Up to and including the line that contains "Lengths are in", return every line from the start of the data, unchanged.

> _Excerpted records_
—————

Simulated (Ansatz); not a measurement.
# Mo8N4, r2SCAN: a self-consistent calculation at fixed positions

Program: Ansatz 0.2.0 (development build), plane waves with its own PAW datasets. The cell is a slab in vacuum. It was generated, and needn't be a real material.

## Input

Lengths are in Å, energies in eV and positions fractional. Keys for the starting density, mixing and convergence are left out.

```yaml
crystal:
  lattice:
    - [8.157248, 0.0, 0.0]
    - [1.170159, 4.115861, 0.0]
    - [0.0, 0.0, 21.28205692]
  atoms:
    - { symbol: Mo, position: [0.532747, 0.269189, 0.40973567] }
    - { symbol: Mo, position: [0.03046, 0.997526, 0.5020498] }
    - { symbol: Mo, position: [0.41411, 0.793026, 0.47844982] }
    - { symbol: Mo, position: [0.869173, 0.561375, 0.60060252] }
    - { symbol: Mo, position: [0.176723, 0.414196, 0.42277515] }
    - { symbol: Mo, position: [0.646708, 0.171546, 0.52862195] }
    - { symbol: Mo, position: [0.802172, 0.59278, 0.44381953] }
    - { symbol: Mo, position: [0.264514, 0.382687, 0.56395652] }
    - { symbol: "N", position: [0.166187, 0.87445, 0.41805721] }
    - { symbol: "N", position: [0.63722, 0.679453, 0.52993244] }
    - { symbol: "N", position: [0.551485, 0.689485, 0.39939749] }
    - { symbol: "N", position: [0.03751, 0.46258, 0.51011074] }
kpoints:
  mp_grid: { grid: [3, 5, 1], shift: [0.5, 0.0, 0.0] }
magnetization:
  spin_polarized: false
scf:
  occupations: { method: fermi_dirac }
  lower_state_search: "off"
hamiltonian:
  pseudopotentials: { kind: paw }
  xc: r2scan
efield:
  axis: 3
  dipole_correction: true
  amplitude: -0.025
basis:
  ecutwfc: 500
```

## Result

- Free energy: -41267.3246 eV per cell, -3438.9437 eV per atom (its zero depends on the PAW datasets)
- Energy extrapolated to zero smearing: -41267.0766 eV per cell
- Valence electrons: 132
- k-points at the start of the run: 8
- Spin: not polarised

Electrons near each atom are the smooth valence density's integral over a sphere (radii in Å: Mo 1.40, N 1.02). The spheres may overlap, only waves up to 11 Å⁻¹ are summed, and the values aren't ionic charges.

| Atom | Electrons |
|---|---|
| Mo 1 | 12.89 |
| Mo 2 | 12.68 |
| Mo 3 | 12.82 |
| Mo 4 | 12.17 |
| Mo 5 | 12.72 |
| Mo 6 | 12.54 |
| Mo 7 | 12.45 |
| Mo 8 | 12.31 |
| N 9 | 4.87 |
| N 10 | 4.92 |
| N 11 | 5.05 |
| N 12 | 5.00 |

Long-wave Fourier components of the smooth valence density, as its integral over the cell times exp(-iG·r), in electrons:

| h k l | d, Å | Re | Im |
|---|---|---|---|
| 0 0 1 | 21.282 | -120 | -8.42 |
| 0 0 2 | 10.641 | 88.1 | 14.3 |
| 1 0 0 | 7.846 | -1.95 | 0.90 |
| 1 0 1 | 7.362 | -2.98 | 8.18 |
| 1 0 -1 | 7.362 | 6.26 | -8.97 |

—————

> _Problem solution_
Simulated (Ansatz); not a measurement.
# Mo8N4, r2SCAN: a self-consistent calculation at fixed positions

Program: Ansatz 0.2.0 (development build), plane waves with its own PAW datasets. The cell is a slab in vacuum. It was generated, and needn't be a real material.

## Input

Lengths are in Å, energies in eV and positions fractional. Keys for the starting density, mixing and convergence are left out.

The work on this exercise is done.